#### Requirement:
From the listing below, copy only the lines from the line that contains "in the cell)." to the line that contains "The structure was", counting those two lines as part of the copy.

□ □ □ □ □ □ □

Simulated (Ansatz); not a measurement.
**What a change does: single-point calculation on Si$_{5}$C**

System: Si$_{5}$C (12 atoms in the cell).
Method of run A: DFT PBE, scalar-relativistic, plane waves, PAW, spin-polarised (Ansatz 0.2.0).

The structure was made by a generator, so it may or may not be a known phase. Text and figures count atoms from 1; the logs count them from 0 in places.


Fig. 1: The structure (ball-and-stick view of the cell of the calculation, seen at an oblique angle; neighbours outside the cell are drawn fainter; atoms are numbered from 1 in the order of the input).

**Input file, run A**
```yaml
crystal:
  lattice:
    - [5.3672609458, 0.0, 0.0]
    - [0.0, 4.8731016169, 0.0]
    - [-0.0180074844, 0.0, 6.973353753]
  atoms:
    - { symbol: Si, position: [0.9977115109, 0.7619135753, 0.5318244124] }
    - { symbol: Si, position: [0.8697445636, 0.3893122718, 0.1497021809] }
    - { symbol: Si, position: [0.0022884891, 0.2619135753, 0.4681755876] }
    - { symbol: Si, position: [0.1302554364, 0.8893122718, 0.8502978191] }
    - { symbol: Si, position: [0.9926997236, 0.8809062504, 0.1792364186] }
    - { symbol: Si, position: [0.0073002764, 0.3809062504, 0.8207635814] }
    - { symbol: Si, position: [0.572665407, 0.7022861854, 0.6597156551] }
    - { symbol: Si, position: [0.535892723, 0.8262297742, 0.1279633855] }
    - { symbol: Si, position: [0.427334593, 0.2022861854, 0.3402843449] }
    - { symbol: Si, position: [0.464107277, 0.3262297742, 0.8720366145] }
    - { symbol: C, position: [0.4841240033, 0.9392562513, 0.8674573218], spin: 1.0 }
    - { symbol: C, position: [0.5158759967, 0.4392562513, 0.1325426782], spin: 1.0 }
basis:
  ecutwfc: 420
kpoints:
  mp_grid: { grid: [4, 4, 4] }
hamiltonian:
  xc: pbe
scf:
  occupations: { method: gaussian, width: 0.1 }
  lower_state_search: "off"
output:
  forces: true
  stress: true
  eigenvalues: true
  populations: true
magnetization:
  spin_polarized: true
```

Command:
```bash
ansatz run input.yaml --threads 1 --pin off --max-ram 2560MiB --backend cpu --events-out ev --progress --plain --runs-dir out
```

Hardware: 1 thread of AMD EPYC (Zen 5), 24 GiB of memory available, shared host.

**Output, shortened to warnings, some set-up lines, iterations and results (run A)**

□ □ □ □ □ □ □

#### Result:
System: Si$_{5}$C (12 atoms in the cell).
Method of run A: DFT PBE, scalar-relativistic, plane waves, PAW, spin-polarised (Ansatz 0.2.0).

The structure was made by a generator, so it may or may not be a known phase. Text and figures count atoms from 1; the logs count them from 0 in places.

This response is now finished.